**WORK INSTRUCTION:**
Would you print all of the entries word for word?

★ ★ ★

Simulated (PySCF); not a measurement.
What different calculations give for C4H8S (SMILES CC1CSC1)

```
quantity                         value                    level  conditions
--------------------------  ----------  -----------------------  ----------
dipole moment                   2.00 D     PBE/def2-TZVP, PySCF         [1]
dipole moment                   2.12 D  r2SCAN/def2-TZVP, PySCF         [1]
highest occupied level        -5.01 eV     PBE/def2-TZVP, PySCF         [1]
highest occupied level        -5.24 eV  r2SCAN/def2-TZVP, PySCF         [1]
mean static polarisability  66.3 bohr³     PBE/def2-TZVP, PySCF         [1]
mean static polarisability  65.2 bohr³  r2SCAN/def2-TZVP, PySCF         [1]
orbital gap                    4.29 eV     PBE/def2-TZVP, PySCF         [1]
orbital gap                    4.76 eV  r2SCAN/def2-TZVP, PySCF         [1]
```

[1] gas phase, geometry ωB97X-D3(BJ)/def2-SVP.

★ ★ ★

**SOLUTION:**
Simulated (PySCF); not a measurement.
What different calculations give for C4H8S (SMILES CC1CSC1)

```
quantity                         value                    level  conditions
--------------------------  ----------  -----------------------  ----------
dipole moment                   2.00 D     PBE/def2-TZVP, PySCF         [1]
dipole moment                   2.12 D  r2SCAN/def2-TZVP, PySCF         [1]
highest occupied level        -5.01 eV     PBE/def2-TZVP, PySCF         [1]
highest occupied level        -5.24 eV  r2SCAN/def2-TZVP, PySCF         [1]
mean static polarisability  66.3 bohr³     PBE/def2-TZVP, PySCF         [1]
mean static polarisability  65.2 bohr³  r2SCAN/def2-TZVP, PySCF         [1]
orbital gap                    4.29 eV     PBE/def2-TZVP, PySCF         [1]
orbital gap                    4.76 eV  r2SCAN/def2-TZVP, PySCF         [1]
```

[1] gas phase, geometry ωB97X-D3(BJ)/def2-SVP.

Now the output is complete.